Return a word-for-word copy of the complete listing below.

○ ○ ○ ○ ○ ○ ○

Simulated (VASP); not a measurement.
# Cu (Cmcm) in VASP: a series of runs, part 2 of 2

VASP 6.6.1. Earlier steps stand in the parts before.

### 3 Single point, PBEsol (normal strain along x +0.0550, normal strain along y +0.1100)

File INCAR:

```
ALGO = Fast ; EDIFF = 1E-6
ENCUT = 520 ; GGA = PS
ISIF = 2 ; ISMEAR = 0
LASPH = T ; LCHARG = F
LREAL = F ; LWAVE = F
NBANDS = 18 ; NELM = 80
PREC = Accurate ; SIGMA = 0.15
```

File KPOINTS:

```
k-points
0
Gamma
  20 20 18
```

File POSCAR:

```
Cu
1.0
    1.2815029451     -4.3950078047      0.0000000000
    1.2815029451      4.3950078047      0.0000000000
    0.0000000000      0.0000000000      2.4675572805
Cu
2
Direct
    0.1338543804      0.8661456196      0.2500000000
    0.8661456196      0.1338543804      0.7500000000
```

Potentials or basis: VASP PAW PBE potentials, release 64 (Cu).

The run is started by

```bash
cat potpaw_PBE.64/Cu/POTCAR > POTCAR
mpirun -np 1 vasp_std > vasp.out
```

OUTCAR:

○ ○ ○ ○ ○ ○ ○

## Exercise solution
Simulated (VASP); not a measurement.
# Cu (Cmcm) in VASP: a series of runs, part 2 of 2

VASP 6.6.1. Earlier steps stand in the parts before.

### 3 Single point, PBEsol (normal strain along x +0.0550, normal strain along y +0.1100)

File INCAR:

```
ALGO = Fast ; EDIFF = 1E-6
ENCUT = 520 ; GGA = PS
ISIF = 2 ; ISMEAR = 0
LASPH = T ; LCHARG = F
LREAL = F ; LWAVE = F
NBANDS = 18 ; NELM = 80
PREC = Accurate ; SIGMA = 0.15
```

File KPOINTS:

```
k-points
0
Gamma
  20 20 18
```

File POSCAR:

```
Cu
1.0
    1.2815029451     -4.3950078047      0.0000000000
    1.2815029451      4.3950078047      0.0000000000
    0.0000000000      0.0000000000      2.4675572805
Cu
2
Direct
    0.1338543804      0.8661456196      0.2500000000
    0.8661456196      0.1338543804      0.7500000000
```

Potentials or basis: VASP PAW PBE potentials, release 64 (Cu).

The run is started by

```bash
cat potpaw_PBE.64/Cu/POTCAR > POTCAR
mpirun -np 1 vasp_std > vasp.out
```

OUTCAR:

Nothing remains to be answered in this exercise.